→ Provided data
────────────────────

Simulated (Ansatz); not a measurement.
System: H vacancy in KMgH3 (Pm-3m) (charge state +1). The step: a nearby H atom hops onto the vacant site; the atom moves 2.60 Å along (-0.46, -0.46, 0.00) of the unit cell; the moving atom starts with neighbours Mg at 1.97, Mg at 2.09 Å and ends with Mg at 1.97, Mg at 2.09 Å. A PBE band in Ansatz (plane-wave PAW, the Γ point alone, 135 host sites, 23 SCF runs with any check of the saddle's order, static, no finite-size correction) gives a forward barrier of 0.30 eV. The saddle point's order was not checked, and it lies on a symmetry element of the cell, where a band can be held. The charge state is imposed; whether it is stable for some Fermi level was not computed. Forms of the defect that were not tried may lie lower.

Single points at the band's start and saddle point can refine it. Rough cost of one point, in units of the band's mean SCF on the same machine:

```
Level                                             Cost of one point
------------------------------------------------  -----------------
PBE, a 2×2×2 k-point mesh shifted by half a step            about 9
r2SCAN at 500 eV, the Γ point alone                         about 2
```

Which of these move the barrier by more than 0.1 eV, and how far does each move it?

────────────────────

→ Brief
Without any alteration, repeat each entry shown above.

→ Task solution
Simulated (Ansatz); not a measurement.
System: H vacancy in KMgH3 (Pm-3m) (charge state +1). The step: a nearby H atom hops onto the vacant site; the atom moves 2.60 Å along (-0.46, -0.46, 0.00) of the unit cell; the moving atom starts with neighbours Mg at 1.97, Mg at 2.09 Å and ends with Mg at 1.97, Mg at 2.09 Å. A PBE band in Ansatz (plane-wave PAW, the Γ point alone, 135 host sites, 23 SCF runs with any check of the saddle's order, static, no finite-size correction) gives a forward barrier of 0.30 eV. The saddle point's order was not checked, and it lies on a symmetry element of the cell, where a band can be held. The charge state is imposed; whether it is stable for some Fermi level was not computed. Forms of the defect that were not tried may lie lower.

Single points at the band's start and saddle point can refine it. Rough cost of one point, in units of the band's mean SCF on the same machine:

```
Level                                             Cost of one point
------------------------------------------------  -----------------
PBE, a 2×2×2 k-point mesh shifted by half a step            about 9
r2SCAN at 500 eV, the Γ point alone                         about 2
```

Which of these move the barrier by more than 0.1 eV, and how far does each move it?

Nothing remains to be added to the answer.